= DATA RECORDS =
Segment Open

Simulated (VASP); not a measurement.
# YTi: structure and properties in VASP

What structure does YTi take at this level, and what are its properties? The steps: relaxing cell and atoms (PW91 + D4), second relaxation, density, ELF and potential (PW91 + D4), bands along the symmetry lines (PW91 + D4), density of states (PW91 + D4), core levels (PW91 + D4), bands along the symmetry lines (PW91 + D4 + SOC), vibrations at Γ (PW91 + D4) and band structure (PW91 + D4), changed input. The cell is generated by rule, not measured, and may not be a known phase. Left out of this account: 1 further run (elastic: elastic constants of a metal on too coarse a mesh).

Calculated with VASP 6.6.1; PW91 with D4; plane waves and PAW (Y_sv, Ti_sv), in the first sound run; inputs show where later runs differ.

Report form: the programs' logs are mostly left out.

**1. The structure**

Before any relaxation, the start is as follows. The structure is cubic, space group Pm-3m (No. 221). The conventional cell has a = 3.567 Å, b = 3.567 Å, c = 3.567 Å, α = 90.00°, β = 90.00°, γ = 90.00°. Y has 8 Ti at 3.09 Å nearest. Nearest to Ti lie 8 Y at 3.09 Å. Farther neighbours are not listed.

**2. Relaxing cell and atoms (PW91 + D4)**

Segment Closed

Among the records above, a stretch begins at the line containing "What structure does" and ends at the line containing "Before any relaxation, the". Restate that stretch word for word, and nothing else.

= RESULT =
What structure does YTi take at this level, and what are its properties? The steps: relaxing cell and atoms (PW91 + D4), second relaxation, density, ELF and potential (PW91 + D4), bands along the symmetry lines (PW91 + D4), density of states (PW91 + D4), core levels (PW91 + D4), bands along the symmetry lines (PW91 + D4 + SOC), vibrations at Γ (PW91 + D4) and band structure (PW91 + D4), changed input. The cell is generated by rule, not measured, and may not be a known phase. Left out of this account: 1 further run (elastic: elastic constants of a metal on too coarse a mesh).

Calculated with VASP 6.6.1; PW91 with D4; plane waves and PAW (Y_sv, Ti_sv), in the first sound run; inputs show where later runs differ.

Report form: the programs' logs are mostly left out.

**1. The structure**

Before any relaxation, the start is as follows. The structure is cubic, space group Pm-3m (No. 221). The conventional cell has a = 3.567 Å, b = 3.567 Å, c = 3.567 Å, α = 90.00°, β = 90.00°, γ = 90.00°. Y has 8 Ti at 3.09 Å nearest. Nearest to Ti lie 8 Y at 3.09 Å. Farther neighbours are not listed.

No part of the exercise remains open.